# ASSIGNED TASK
Return the listing below word for word.

# GIVEN ENTRIES
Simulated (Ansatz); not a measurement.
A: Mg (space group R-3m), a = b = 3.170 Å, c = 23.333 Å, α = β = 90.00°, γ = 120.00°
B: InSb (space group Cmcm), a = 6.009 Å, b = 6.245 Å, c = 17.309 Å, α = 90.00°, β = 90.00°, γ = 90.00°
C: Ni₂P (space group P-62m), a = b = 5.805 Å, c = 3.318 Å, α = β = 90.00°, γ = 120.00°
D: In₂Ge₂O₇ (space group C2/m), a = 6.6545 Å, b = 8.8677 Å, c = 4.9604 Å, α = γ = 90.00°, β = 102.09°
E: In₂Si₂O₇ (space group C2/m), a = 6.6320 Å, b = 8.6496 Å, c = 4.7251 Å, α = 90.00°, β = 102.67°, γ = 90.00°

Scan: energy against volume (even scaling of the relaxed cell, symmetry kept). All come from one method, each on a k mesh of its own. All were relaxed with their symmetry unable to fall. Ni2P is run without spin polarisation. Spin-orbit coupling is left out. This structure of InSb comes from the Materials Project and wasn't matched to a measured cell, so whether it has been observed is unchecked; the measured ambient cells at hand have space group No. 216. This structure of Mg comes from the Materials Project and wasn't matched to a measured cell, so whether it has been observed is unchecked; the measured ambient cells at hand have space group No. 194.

# RESPONSE
Simulated (Ansatz); not a measurement.
A: Mg (space group R-3m), a = b = 3.170 Å, c = 23.333 Å, α = β = 90.00°, γ = 120.00°
B: InSb (space group Cmcm), a = 6.009 Å, b = 6.245 Å, c = 17.309 Å, α = 90.00°, β = 90.00°, γ = 90.00°
C: Ni₂P (space group P-62m), a = b = 5.805 Å, c = 3.318 Å, α = β = 90.00°, γ = 120.00°
D: In₂Ge₂O₇ (space group C2/m), a = 6.6545 Å, b = 8.8677 Å, c = 4.9604 Å, α = γ = 90.00°, β = 102.09°
E: In₂Si₂O₇ (space group C2/m), a = 6.6320 Å, b = 8.6496 Å, c = 4.7251 Å, α = 90.00°, β = 102.67°, γ = 90.00°

Scan: energy against volume (even scaling of the relaxed cell, symmetry kept). All come from one method, each on a k mesh of its own. All were relaxed with their symmetry unable to fall. Ni2P is run without spin polarisation. Spin-orbit coupling is left out. This structure of InSb comes from the Materials Project and wasn't matched to a measured cell, so whether it has been observed is unchecked; the measured ambient cells at hand have space group No. 216. This structure of Mg comes from the Materials Project and wasn't matched to a measured cell, so whether it has been observed is unchecked; the measured ambient cells at hand have space group No. 194.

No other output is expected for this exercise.